The lines below are to be quoted exactly, from the first through the one that contains "Space group P-6m2".

--- START ---

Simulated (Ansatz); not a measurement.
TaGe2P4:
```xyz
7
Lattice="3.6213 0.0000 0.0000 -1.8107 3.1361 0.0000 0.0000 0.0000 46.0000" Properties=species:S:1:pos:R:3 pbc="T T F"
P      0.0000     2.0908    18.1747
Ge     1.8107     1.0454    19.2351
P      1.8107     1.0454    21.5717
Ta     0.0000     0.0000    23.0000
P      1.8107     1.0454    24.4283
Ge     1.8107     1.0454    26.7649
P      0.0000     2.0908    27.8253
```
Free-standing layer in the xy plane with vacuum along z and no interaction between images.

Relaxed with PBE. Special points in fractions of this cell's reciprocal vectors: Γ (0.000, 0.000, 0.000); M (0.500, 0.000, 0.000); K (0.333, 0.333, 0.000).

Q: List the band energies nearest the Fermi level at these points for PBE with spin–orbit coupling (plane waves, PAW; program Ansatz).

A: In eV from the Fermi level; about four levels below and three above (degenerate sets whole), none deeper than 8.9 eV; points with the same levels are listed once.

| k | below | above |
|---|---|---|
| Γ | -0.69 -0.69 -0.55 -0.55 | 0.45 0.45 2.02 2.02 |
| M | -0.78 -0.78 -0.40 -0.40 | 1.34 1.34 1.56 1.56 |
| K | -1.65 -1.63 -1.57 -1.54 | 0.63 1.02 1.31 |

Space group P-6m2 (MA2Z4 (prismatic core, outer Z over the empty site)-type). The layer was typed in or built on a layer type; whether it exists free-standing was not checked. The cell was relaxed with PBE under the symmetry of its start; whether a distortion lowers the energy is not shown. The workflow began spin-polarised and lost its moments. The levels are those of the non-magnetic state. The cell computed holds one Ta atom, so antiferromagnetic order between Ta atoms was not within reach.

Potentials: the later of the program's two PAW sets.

--- END ---

PROBLEM SOLUTION -
Simulated (Ansatz); not a measurement.
TaGe2P4:
```xyz
7
Lattice="3.6213 0.0000 0.0000 -1.8107 3.1361 0.0000 0.0000 0.0000 46.0000" Properties=species:S:1:pos:R:3 pbc="T T F"
P      0.0000     2.0908    18.1747
Ge     1.8107     1.0454    19.2351
P      1.8107     1.0454    21.5717
Ta     0.0000     0.0000    23.0000
P      1.8107     1.0454    24.4283
Ge     1.8107     1.0454    26.7649
P      0.0000     2.0908    27.8253
```
Free-standing layer in the xy plane with vacuum along z and no interaction between images.

Relaxed with PBE. Special points in fractions of this cell's reciprocal vectors: Γ (0.000, 0.000, 0.000); M (0.500, 0.000, 0.000); K (0.333, 0.333, 0.000).

Q: List the band energies nearest the Fermi level at these points for PBE with spin–orbit coupling (plane waves, PAW; program Ansatz).

A: In eV from the Fermi level; about four levels below and three above (degenerate sets whole), none deeper than 8.9 eV; points with the same levels are listed once.

| k | below | above |
|---|---|---|
| Γ | -0.69 -0.69 -0.55 -0.55 | 0.45 0.45 2.02 2.02 |
| M | -0.78 -0.78 -0.40 -0.40 | 1.34 1.34 1.56 1.56 |
| K | -1.65 -1.63 -1.57 -1.54 | 0.63 1.02 1.31 |

Space group P-6m2 (MA2Z4 (prismatic core, outer Z over the empty site)-type). The layer was typed in or built on a layer type; whether it exists free-standing was not checked. The cell was relaxed with PBE under the symmetry of its start; whether a distortion lowers the energy is not shown. The workflow began spin-polarised and lost its moments. The levels are those of the non-magnetic state. The cell computed holds one Ta atom, so antiferromagnetic order between Ta atoms was not within reach.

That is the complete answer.